---------------

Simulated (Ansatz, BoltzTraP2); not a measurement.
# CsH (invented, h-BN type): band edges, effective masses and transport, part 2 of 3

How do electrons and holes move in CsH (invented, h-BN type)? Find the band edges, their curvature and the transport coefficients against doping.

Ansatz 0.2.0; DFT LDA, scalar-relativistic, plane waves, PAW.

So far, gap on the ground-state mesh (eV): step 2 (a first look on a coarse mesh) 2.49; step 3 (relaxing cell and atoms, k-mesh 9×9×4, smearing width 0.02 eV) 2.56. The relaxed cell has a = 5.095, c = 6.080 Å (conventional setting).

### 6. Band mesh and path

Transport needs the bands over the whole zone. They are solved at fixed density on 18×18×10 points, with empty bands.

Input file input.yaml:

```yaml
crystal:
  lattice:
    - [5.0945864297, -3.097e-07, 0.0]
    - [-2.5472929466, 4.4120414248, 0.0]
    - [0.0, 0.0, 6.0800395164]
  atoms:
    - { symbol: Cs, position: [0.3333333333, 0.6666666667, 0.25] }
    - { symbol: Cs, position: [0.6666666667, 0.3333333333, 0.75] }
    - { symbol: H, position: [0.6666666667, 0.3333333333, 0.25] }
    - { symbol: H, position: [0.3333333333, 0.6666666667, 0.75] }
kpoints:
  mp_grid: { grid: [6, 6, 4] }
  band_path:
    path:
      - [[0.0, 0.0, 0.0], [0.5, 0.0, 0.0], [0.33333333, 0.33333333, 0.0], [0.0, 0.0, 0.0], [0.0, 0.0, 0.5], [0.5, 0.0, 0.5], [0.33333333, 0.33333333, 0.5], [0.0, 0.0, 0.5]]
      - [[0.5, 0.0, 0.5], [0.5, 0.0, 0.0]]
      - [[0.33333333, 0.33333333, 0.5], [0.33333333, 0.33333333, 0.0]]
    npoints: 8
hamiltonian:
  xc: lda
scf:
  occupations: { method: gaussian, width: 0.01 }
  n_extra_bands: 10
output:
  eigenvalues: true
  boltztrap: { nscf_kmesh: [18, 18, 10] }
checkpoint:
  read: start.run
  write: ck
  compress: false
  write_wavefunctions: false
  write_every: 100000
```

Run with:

---------------

ACTION ITEM: Your output must be the lines of the material above, from the first through the line that contains "How do electrons", copied exactly. Include both endpoints and nothing else.

TASK RESPONSE:
Simulated (Ansatz, BoltzTraP2); not a measurement.
# CsH (invented, h-BN type): band edges, effective masses and transport, part 2 of 3

How do electrons and holes move in CsH (invented, h-BN type)? Find the band edges, their curvature and the transport coefficients against doping.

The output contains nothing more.